**Study material**
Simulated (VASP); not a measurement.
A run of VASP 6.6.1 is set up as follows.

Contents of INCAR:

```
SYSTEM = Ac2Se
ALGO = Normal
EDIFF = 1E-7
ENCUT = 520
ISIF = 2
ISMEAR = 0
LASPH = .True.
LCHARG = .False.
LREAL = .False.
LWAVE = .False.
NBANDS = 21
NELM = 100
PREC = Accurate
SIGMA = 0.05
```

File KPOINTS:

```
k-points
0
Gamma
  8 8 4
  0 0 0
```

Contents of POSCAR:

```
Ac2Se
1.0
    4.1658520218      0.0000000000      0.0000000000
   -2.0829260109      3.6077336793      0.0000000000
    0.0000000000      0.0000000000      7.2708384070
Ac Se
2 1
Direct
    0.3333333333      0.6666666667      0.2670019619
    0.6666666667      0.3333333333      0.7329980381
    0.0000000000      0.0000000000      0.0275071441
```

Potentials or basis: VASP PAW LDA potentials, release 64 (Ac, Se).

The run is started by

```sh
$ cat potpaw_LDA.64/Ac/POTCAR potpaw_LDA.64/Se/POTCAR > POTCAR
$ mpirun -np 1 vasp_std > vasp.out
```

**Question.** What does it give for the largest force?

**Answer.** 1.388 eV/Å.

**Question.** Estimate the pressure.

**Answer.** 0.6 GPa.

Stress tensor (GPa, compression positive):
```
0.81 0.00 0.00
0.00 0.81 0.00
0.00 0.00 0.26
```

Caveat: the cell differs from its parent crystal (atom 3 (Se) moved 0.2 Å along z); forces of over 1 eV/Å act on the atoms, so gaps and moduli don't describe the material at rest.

**Required action**
Copy out the records shown above, every one, exactly.

**Exercise answer**
Simulated (VASP); not a measurement.
A run of VASP 6.6.1 is set up as follows.

Contents of INCAR:

```
SYSTEM = Ac2Se
ALGO = Normal
EDIFF = 1E-7
ENCUT = 520
ISIF = 2
ISMEAR = 0
LASPH = .True.
LCHARG = .False.
LREAL = .False.
LWAVE = .False.
NBANDS = 21
NELM = 100
PREC = Accurate
SIGMA = 0.05
```

File KPOINTS:

```
k-points
0
Gamma
  8 8 4
  0 0 0
```

Contents of POSCAR:

```
Ac2Se
1.0
    4.1658520218      0.0000000000      0.0000000000
   -2.0829260109      3.6077336793      0.0000000000
    0.0000000000      0.0000000000      7.2708384070
Ac Se
2 1
Direct
    0.3333333333      0.6666666667      0.2670019619
    0.6666666667      0.3333333333      0.7329980381
    0.0000000000      0.0000000000      0.0275071441
```

Potentials or basis: VASP PAW LDA potentials, release 64 (Ac, Se).

The run is started by

```sh
$ cat potpaw_LDA.64/Ac/POTCAR potpaw_LDA.64/Se/POTCAR > POTCAR
$ mpirun -np 1 vasp_std > vasp.out
```

**Question.** What does it give for the largest force?

**Answer.** 1.388 eV/Å.

**Question.** Estimate the pressure.

**Answer.** 0.6 GPa.

Stress tensor (GPa, compression positive):
```
0.81 0.00 0.00
0.00 0.81 0.00
0.00 0.00 0.26
```

Caveat: the cell differs from its parent crystal (atom 3 (Se) moved 0.2 Å along z); forces of over 1 eV/Å act on the atoms, so gaps and moduli don't describe the material at rest.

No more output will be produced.